For this exercise, please reproduce the records below word for word, from the first line through the line with "Shared settings, as".

BEGIN MATERIAL SUPPLIED

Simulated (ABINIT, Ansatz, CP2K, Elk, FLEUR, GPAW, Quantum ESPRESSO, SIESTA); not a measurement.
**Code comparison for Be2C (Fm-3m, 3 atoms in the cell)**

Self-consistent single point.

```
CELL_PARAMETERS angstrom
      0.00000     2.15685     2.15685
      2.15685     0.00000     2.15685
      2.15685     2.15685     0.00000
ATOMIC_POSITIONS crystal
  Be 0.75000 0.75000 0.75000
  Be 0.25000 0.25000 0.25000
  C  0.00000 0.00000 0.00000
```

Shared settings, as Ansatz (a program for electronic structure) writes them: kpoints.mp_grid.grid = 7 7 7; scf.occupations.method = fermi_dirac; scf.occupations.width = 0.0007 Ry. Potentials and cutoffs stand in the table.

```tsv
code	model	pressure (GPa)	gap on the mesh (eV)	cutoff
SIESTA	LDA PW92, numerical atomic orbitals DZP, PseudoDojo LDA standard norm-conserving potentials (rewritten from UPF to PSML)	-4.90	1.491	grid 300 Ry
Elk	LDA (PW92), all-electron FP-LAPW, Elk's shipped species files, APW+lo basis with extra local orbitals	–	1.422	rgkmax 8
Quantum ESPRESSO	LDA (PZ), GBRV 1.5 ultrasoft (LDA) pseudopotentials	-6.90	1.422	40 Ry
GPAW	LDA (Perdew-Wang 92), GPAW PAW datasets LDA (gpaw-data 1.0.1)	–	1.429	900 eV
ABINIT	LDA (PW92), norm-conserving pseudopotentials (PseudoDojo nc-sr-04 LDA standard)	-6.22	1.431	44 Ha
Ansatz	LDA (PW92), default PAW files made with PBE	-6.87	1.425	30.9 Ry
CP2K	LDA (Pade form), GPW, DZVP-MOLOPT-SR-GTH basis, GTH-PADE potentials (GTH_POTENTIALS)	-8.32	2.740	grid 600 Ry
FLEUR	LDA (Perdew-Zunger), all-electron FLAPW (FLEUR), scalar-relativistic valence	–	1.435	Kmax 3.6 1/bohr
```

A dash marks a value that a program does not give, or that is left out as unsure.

END MATERIAL SUPPLIED

» **TASK ANSWER**
Simulated (ABINIT, Ansatz, CP2K, Elk, FLEUR, GPAW, Quantum ESPRESSO, SIESTA); not a measurement.
**Code comparison for Be2C (Fm-3m, 3 atoms in the cell)**

Self-consistent single point.

```
CELL_PARAMETERS angstrom
      0.00000     2.15685     2.15685
      2.15685     0.00000     2.15685
      2.15685     2.15685     0.00000
ATOMIC_POSITIONS crystal
  Be 0.75000 0.75000 0.75000
  Be 0.25000 0.25000 0.25000
  C  0.00000 0.00000 0.00000
```

Shared settings, as Ansatz (a program for electronic structure) writes them: kpoints.mp_grid.grid = 7 7 7; scf.occupations.method = fermi_dirac; scf.occupations.width = 0.0007 Ry. Potentials and cutoffs stand in the table.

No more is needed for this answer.